> _REQUIRED ACTION_
Every line of the listing is to be returned exactly as given.

> _RECORDED DATA_
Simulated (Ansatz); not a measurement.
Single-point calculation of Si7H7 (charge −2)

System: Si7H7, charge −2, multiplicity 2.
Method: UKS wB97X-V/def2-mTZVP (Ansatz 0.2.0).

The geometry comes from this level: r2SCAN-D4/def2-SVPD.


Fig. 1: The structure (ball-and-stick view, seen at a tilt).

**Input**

> _TASK SOLUTION_
Simulated (Ansatz); not a measurement.
Single-point calculation of Si7H7 (charge −2)

System: Si7H7, charge −2, multiplicity 2.
Method: UKS wB97X-V/def2-mTZVP (Ansatz 0.2.0).

The geometry comes from this level: r2SCAN-D4/def2-SVPD.


Fig. 1: The structure (ball-and-stick view, seen at a tilt).

**Input**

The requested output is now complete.